=== Source information ===
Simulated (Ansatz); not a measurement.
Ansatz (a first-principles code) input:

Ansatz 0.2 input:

=== Requirement ===
Output the data once more, exactly as given.

=== Task result ===
Simulated (Ansatz); not a measurement.
Ansatz (a first-principles code) input:

Ansatz 0.2 input:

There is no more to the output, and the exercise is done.